- _Given records_:
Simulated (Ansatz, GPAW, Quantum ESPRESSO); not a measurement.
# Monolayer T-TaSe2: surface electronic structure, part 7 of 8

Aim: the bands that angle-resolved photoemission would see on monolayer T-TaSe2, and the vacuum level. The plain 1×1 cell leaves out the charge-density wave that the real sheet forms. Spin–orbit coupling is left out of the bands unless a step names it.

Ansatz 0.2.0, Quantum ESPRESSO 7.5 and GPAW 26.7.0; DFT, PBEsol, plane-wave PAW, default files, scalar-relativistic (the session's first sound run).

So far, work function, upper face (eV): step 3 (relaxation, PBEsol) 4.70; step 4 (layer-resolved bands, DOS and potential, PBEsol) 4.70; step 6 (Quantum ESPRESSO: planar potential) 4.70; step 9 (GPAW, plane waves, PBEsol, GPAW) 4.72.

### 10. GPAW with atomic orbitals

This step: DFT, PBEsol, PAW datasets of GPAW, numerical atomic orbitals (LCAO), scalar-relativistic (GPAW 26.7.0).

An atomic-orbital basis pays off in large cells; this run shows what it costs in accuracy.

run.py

- _Work task_: Copy out the entire material verbatim.

- _Written response_:
Simulated (Ansatz, GPAW, Quantum ESPRESSO); not a measurement.
# Monolayer T-TaSe2: surface electronic structure, part 7 of 8

Aim: the bands that angle-resolved photoemission would see on monolayer T-TaSe2, and the vacuum level. The plain 1×1 cell leaves out the charge-density wave that the real sheet forms. Spin–orbit coupling is left out of the bands unless a step names it.

Ansatz 0.2.0, Quantum ESPRESSO 7.5 and GPAW 26.7.0; DFT, PBEsol, plane-wave PAW, default files, scalar-relativistic (the session's first sound run).

So far, work function, upper face (eV): step 3 (relaxation, PBEsol) 4.70; step 4 (layer-resolved bands, DOS and potential, PBEsol) 4.70; step 6 (Quantum ESPRESSO: planar potential) 4.70; step 9 (GPAW, plane waves, PBEsol, GPAW) 4.72.

### 10. GPAW with atomic orbitals

This step: DFT, PBEsol, PAW datasets of GPAW, numerical atomic orbitals (LCAO), scalar-relativistic (GPAW 26.7.0).

An atomic-orbital basis pays off in large cells; this run shows what it costs in accuracy.

run.py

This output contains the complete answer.